▶ DATA RECORDS:
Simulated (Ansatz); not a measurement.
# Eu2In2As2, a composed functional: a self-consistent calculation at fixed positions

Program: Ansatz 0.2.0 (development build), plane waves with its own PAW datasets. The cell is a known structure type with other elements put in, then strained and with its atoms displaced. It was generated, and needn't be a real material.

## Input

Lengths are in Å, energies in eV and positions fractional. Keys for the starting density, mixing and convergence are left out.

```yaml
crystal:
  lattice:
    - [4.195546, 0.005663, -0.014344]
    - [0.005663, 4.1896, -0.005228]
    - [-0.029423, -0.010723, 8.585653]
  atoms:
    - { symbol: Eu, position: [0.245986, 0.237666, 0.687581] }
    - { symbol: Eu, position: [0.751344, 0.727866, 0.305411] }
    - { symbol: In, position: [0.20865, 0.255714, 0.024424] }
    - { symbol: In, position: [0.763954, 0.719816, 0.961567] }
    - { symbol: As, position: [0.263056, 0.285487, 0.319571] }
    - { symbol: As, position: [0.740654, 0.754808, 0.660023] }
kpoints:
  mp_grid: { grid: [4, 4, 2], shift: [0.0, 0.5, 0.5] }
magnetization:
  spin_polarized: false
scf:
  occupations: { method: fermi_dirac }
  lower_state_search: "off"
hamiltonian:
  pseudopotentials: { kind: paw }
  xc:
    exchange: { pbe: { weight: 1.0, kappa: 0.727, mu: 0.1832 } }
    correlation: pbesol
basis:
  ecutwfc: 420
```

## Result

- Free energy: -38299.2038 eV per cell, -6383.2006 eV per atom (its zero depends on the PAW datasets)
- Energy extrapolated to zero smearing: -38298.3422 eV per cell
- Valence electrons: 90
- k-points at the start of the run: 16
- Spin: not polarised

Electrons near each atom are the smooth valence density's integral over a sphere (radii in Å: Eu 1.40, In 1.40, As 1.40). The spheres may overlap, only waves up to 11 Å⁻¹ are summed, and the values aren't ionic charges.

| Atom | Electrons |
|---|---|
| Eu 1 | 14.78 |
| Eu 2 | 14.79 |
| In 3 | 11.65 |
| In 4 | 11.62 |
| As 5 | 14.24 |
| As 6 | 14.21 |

▶ ASSIGNMENT: Beginning with the very first line of the material, please return exactly each line down to and including the one with "# Eu2In2As2, a".

▶ WRITTEN ANSWER:
Simulated (Ansatz); not a measurement.
# Eu2In2As2, a composed functional: a self-consistent calculation at fixed positions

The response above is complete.